▸ WORK TASK
In your reply, reproduce the lines from the first one below to the line containing "### Step 2. Start 1: ferro +", inclusive, exactly as they stand.

▸ DATA UNDER STUDY
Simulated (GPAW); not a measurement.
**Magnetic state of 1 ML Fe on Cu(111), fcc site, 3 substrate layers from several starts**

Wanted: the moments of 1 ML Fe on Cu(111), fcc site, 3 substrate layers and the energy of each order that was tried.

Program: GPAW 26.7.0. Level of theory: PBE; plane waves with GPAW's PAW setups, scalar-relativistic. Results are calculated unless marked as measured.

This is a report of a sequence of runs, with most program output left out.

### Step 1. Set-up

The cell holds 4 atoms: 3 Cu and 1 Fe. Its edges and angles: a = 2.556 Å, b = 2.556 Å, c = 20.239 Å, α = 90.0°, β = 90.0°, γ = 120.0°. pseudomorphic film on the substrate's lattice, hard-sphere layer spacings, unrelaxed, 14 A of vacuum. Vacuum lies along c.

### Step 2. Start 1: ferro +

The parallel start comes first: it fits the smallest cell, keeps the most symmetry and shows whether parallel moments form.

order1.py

▸ EXERCISE OUTPUT
Simulated (GPAW); not a measurement.
**Magnetic state of 1 ML Fe on Cu(111), fcc site, 3 substrate layers from several starts**

Wanted: the moments of 1 ML Fe on Cu(111), fcc site, 3 substrate layers and the energy of each order that was tried.

Program: GPAW 26.7.0. Level of theory: PBE; plane waves with GPAW's PAW setups, scalar-relativistic. Results are calculated unless marked as measured.

This is a report of a sequence of runs, with most program output left out.

### Step 1. Set-up

The cell holds 4 atoms: 3 Cu and 1 Fe. Its edges and angles: a = 2.556 Å, b = 2.556 Å, c = 20.239 Å, α = 90.0°, β = 90.0°, γ = 120.0°. pseudomorphic film on the substrate's lattice, hard-sphere layer spacings, unrelaxed, 14 A of vacuum. Vacuum lies along c.

### Step 2. Start 1: ferro +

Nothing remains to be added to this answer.